#### [Dataset]
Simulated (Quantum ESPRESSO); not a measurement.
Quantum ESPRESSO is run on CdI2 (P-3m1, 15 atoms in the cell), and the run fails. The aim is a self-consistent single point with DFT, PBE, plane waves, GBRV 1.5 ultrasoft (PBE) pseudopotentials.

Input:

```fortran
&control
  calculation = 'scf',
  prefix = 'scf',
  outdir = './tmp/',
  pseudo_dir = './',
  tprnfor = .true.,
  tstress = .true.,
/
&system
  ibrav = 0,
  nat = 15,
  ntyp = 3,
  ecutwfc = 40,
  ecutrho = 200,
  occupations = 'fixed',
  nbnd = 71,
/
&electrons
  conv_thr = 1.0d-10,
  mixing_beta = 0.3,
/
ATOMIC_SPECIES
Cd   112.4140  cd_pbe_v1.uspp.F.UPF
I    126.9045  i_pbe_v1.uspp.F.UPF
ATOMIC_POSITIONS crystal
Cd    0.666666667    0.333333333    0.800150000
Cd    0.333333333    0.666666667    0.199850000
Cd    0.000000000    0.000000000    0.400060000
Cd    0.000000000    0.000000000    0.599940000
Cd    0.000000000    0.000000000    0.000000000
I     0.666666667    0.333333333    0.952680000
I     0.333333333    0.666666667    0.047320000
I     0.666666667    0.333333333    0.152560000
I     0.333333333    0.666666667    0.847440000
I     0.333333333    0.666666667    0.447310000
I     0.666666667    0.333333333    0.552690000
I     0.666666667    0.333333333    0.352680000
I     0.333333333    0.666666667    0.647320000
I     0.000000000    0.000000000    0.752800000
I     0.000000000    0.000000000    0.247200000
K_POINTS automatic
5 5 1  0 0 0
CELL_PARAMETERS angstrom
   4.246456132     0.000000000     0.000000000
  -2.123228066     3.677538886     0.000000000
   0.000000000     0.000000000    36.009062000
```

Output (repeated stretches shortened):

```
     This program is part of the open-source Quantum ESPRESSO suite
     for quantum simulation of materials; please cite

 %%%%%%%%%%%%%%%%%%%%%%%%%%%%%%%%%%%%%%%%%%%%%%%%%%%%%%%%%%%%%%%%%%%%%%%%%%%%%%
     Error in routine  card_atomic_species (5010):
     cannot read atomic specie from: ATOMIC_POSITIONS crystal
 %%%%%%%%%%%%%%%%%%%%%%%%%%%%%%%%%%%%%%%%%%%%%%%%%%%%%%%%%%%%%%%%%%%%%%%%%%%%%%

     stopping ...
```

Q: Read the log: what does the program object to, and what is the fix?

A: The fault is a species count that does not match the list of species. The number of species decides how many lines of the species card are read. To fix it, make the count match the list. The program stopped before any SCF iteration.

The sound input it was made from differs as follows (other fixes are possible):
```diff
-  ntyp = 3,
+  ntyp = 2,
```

#### [Required action]
What you return must be the lines above that run from the line with "Output (repeated stretches" to the line with "A: The fault", inclusive, each copied exactly.

#### [Reply]
Output (repeated stretches shortened):

```
     This program is part of the open-source Quantum ESPRESSO suite
     for quantum simulation of materials; please cite

 %%%%%%%%%%%%%%%%%%%%%%%%%%%%%%%%%%%%%%%%%%%%%%%%%%%%%%%%%%%%%%%%%%%%%%%%%%%%%%
     Error in routine  card_atomic_species (5010):
     cannot read atomic specie from: ATOMIC_POSITIONS crystal
 %%%%%%%%%%%%%%%%%%%%%%%%%%%%%%%%%%%%%%%%%%%%%%%%%%%%%%%%%%%%%%%%%%%%%%%%%%%%%%

     stopping ...
```

Q: Read the log: what does the program object to, and what is the fix?

A: The fault is a species count that does not match the list of species. The number of species decides how many lines of the species card are read. To fix it, make the count match the list. The program stopped before any SCF iteration.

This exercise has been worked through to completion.